EXTRACTED ENTRIES Start Marker

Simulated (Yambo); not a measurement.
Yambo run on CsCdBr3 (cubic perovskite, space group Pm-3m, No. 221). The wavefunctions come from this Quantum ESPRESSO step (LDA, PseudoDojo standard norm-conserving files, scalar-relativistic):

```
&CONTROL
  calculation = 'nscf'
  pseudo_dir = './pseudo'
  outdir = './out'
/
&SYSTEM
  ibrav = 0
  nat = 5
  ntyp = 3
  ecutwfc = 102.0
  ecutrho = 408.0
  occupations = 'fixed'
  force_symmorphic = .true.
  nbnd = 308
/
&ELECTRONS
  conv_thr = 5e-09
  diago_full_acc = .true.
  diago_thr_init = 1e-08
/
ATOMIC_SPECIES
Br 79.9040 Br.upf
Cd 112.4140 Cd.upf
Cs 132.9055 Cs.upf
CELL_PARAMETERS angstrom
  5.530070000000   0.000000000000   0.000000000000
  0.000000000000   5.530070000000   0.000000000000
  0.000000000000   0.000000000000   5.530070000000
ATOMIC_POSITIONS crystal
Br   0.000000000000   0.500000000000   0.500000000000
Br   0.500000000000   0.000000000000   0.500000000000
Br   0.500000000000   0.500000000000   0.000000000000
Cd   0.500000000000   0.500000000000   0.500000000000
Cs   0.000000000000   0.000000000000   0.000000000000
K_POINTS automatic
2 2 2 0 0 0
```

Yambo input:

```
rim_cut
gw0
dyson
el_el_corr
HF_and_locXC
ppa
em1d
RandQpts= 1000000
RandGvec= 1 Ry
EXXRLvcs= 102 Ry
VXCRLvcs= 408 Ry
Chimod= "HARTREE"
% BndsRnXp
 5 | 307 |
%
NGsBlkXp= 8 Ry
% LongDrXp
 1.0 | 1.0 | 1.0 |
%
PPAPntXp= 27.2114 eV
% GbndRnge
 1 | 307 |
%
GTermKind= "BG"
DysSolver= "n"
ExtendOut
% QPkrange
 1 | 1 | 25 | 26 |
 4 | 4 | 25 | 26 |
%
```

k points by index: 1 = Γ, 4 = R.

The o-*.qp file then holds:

EXTRACTED ENTRIES End Marker

» **REQUIRED ACTION**
Your output should consist solely of the lines from the beginning of the entries through the line containing "k points by index: 1 = Γ, 4 = R.", reproduced exactly.

» **EXERCISE RESPONSE**
Simulated (Yambo); not a measurement.
Yambo run on CsCdBr3 (cubic perovskite, space group Pm-3m, No. 221). The wavefunctions come from this Quantum ESPRESSO step (LDA, PseudoDojo standard norm-conserving files, scalar-relativistic):

```
&CONTROL
  calculation = 'nscf'
  pseudo_dir = './pseudo'
  outdir = './out'
/
&SYSTEM
  ibrav = 0
  nat = 5
  ntyp = 3
  ecutwfc = 102.0
  ecutrho = 408.0
  occupations = 'fixed'
  force_symmorphic = .true.
  nbnd = 308
/
&ELECTRONS
  conv_thr = 5e-09
  diago_full_acc = .true.
  diago_thr_init = 1e-08
/
ATOMIC_SPECIES
Br 79.9040 Br.upf
Cd 112.4140 Cd.upf
Cs 132.9055 Cs.upf
CELL_PARAMETERS angstrom
  5.530070000000   0.000000000000   0.000000000000
  0.000000000000   5.530070000000   0.000000000000
  0.000000000000   0.000000000000   5.530070000000
ATOMIC_POSITIONS crystal
Br   0.000000000000   0.500000000000   0.500000000000
Br   0.500000000000   0.000000000000   0.500000000000
Br   0.500000000000   0.500000000000   0.000000000000
Cd   0.500000000000   0.500000000000   0.500000000000
Cs   0.000000000000   0.000000000000   0.000000000000
K_POINTS automatic
2 2 2 0 0 0
```

Yambo input:

```
rim_cut
gw0
dyson
el_el_corr
HF_and_locXC
ppa
em1d
RandQpts= 1000000
RandGvec= 1 Ry
EXXRLvcs= 102 Ry
VXCRLvcs= 408 Ry
Chimod= "HARTREE"
% BndsRnXp
 5 | 307 |
%
NGsBlkXp= 8 Ry
% LongDrXp
 1.0 | 1.0 | 1.0 |
%
PPAPntXp= 27.2114 eV
% GbndRnge
 1 | 307 |
%
GTermKind= "BG"
DysSolver= "n"
ExtendOut
% QPkrange
 1 | 1 | 25 | 26 |
 4 | 4 | 25 | 26 |
%
```

k points by index: 1 = Γ, 4 = R.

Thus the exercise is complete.